● **Required action**: Go to the line below containing "What infrared bands" and print exactly from there through the line containing "22 atoms, charge", both included. Print nothing else.

● **Information**:
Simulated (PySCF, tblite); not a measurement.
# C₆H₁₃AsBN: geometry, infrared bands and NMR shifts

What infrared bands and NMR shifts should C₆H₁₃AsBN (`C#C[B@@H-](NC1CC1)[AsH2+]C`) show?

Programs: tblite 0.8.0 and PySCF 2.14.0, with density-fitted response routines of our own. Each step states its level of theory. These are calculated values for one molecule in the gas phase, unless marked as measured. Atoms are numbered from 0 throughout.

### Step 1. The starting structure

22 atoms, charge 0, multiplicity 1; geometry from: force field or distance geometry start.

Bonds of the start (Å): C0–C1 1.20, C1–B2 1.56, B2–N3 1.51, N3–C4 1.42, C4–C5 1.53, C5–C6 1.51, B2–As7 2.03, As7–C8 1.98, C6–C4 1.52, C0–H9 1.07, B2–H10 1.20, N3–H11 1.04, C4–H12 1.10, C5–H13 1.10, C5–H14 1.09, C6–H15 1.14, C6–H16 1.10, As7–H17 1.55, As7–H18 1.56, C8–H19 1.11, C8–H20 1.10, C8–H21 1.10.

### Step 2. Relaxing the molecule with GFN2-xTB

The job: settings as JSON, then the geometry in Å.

● **Your response**:
What infrared bands and NMR shifts should C₆H₁₃AsBN (`C#C[B@@H-](NC1CC1)[AsH2+]C`) show?

Programs: tblite 0.8.0 and PySCF 2.14.0, with density-fitted response routines of our own. Each step states its level of theory. These are calculated values for one molecule in the gas phase, unless marked as measured. Atoms are numbered from 0 throughout.

### Step 1. The starting structure

22 atoms, charge 0, multiplicity 1; geometry from: force field or distance geometry start.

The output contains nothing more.